> Brief: What you give must be exactly the lines of the material from the first through the line that contains "The total moment is held at 1 μB.", inclusive, and no others.

[Extracted material]
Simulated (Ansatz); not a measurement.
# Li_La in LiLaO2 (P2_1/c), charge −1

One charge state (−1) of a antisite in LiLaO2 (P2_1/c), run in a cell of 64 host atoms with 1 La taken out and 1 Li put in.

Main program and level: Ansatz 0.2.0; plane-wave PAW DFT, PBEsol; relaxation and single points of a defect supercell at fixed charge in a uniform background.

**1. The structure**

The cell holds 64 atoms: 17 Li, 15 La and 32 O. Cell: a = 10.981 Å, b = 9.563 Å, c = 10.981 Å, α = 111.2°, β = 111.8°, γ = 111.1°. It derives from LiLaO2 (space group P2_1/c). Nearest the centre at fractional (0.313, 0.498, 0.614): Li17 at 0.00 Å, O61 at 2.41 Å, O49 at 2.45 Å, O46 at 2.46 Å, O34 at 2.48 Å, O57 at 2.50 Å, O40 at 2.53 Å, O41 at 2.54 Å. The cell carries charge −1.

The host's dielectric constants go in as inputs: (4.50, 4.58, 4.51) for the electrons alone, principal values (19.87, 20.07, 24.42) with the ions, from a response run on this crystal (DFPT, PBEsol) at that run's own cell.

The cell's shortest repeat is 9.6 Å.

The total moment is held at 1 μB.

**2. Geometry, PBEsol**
[/Extracted material]

> Answer space:
Simulated (Ansatz); not a measurement.
# Li_La in LiLaO2 (P2_1/c), charge −1

One charge state (−1) of a antisite in LiLaO2 (P2_1/c), run in a cell of 64 host atoms with 1 La taken out and 1 Li put in.

Main program and level: Ansatz 0.2.0; plane-wave PAW DFT, PBEsol; relaxation and single points of a defect supercell at fixed charge in a uniform background.

**1. The structure**

The cell holds 64 atoms: 17 Li, 15 La and 32 O. Cell: a = 10.981 Å, b = 9.563 Å, c = 10.981 Å, α = 111.2°, β = 111.8°, γ = 111.1°. It derives from LiLaO2 (space group P2_1/c). Nearest the centre at fractional (0.313, 0.498, 0.614): Li17 at 0.00 Å, O61 at 2.41 Å, O49 at 2.45 Å, O46 at 2.46 Å, O34 at 2.48 Å, O57 at 2.50 Å, O40 at 2.53 Å, O41 at 2.54 Å. The cell carries charge −1.

The host's dielectric constants go in as inputs: (4.50, 4.58, 4.51) for the electrons alone, principal values (19.87, 20.07, 24.42) with the ions, from a response run on this crystal (DFPT, PBEsol) at that run's own cell.

The cell's shortest repeat is 9.6 Å.

The total moment is held at 1 μB.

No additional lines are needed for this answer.